======== Data ========

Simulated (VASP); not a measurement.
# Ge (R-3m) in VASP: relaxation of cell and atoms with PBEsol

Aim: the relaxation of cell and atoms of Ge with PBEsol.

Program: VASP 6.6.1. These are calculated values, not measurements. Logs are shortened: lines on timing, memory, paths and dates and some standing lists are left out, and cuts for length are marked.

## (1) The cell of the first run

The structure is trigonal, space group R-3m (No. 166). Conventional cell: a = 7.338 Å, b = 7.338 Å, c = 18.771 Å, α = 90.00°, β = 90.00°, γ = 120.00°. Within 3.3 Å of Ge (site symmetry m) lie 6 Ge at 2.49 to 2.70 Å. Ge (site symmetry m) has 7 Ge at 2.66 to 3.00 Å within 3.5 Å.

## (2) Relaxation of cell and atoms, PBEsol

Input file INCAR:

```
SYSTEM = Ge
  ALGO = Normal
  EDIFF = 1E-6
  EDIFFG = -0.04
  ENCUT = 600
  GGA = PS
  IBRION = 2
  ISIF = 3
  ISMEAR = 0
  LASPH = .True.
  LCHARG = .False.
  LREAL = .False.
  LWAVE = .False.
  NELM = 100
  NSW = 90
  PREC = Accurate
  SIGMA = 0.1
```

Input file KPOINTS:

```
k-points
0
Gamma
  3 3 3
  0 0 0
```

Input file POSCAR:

========

## Work request:
Transcribe the material above in its entirety. Match it exactly.

## Task answer:
Simulated (VASP); not a measurement.
# Ge (R-3m) in VASP: relaxation of cell and atoms with PBEsol

Aim: the relaxation of cell and atoms of Ge with PBEsol.

Program: VASP 6.6.1. These are calculated values, not measurements. Logs are shortened: lines on timing, memory, paths and dates and some standing lists are left out, and cuts for length are marked.

## (1) The cell of the first run

The structure is trigonal, space group R-3m (No. 166). Conventional cell: a = 7.338 Å, b = 7.338 Å, c = 18.771 Å, α = 90.00°, β = 90.00°, γ = 120.00°. Within 3.3 Å of Ge (site symmetry m) lie 6 Ge at 2.49 to 2.70 Å. Ge (site symmetry m) has 7 Ge at 2.66 to 3.00 Å within 3.5 Å.

## (2) Relaxation of cell and atoms, PBEsol

Input file INCAR:

```
SYSTEM = Ge
  ALGO = Normal
  EDIFF = 1E-6
  EDIFFG = -0.04
  ENCUT = 600
  GGA = PS
  IBRION = 2
  ISIF = 3
  ISMEAR = 0
  LASPH = .True.
  LCHARG = .False.
  LREAL = .False.
  LWAVE = .False.
  NELM = 100
  NSW = 90
  PREC = Accurate
  SIGMA = 0.1
```

Input file KPOINTS:

```
k-points
0
Gamma
  3 3 3
  0 0 0
```

Input file POSCAR:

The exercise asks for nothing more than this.